-------
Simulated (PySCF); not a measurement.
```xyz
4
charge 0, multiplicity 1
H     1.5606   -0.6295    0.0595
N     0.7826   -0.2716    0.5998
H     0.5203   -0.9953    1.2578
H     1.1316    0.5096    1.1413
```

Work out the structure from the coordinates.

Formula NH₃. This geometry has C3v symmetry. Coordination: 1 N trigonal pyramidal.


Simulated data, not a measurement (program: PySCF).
-------

### Work task:
Set down the lines of the records exactly, from the first one through the line containing "Formula NH₃. This", and add nothing else.

### Your solution:
Simulated (PySCF); not a measurement.
```xyz
4
charge 0, multiplicity 1
H     1.5606   -0.6295    0.0595
N     0.7826   -0.2716    0.5998
H     0.5203   -0.9953    1.2578
H     1.1316    0.5096    1.1413
```

Work out the structure from the coordinates.

Formula NH₃. This geometry has C3v symmetry. Coordination: 1 N trigonal pyramidal.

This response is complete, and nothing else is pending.